* _DATA TO EXAMINE_
☆ ☆ ☆ ☆
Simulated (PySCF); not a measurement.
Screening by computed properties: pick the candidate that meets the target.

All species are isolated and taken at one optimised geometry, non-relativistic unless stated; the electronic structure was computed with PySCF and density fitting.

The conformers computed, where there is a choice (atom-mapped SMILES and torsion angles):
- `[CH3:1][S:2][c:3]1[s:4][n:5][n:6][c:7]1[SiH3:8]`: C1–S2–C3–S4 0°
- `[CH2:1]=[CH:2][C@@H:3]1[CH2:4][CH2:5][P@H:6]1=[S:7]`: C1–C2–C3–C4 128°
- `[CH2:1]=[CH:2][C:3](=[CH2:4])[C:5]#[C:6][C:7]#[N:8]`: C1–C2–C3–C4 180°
☆ ☆ ☆ ☆

Repeat the whole listing exactly, line for line.

Simulated (PySCF); not a measurement.
Screening by computed properties: pick the candidate that meets the target.

All species are isolated and taken at one optimised geometry, non-relativistic unless stated; the electronic structure was computed with PySCF and density fitting.

The conformers computed, where there is a choice (atom-mapped SMILES and torsion angles):
- `[CH3:1][S:2][c:3]1[s:4][n:5][n:6][c:7]1[SiH3:8]`: C1–S2–C3–S4 0°
- `[CH2:1]=[CH:2][C@@H:3]1[CH2:4][CH2:5][P@H:6]1=[S:7]`: C1–C2–C3–C4 128°
- `[CH2:1]=[CH:2][C:3](=[CH2:4])[C:5]#[C:6][C:7]#[N:8]`: C1–C2–C3–C4 180°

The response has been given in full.